*** Begin section ***

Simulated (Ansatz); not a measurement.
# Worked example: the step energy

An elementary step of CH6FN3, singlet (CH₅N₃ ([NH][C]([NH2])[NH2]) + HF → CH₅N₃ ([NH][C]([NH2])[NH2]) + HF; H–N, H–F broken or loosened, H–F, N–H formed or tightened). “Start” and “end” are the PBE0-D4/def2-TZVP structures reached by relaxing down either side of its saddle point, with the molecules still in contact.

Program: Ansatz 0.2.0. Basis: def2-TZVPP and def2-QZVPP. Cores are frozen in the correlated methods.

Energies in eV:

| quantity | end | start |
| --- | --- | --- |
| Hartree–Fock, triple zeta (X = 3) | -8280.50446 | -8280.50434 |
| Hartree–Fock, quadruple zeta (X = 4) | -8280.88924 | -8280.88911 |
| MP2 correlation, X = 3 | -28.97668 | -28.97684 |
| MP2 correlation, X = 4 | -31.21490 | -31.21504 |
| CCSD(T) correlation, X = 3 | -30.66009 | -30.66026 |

*** End section ***

- _Assignment_
The answer must be a word-for-word restatement of the records.

- _Exercise output_
Simulated (Ansatz); not a measurement.
# Worked example: the step energy

An elementary step of CH6FN3, singlet (CH₅N₃ ([NH][C]([NH2])[NH2]) + HF → CH₅N₃ ([NH][C]([NH2])[NH2]) + HF; H–N, H–F broken or loosened, H–F, N–H formed or tightened). “Start” and “end” are the PBE0-D4/def2-TZVP structures reached by relaxing down either side of its saddle point, with the molecules still in contact.

Program: Ansatz 0.2.0. Basis: def2-TZVPP and def2-QZVPP. Cores are frozen in the correlated methods.

Energies in eV:

| quantity | end | start |
| --- | --- | --- |
| Hartree–Fock, triple zeta (X = 3) | -8280.50446 | -8280.50434 |
| Hartree–Fock, quadruple zeta (X = 4) | -8280.88924 | -8280.88911 |
| MP2 correlation, X = 3 | -28.97668 | -28.97684 |
| MP2 correlation, X = 4 | -31.21490 | -31.21504 |
| CCSD(T) correlation, X = 3 | -30.66009 | -30.66026 |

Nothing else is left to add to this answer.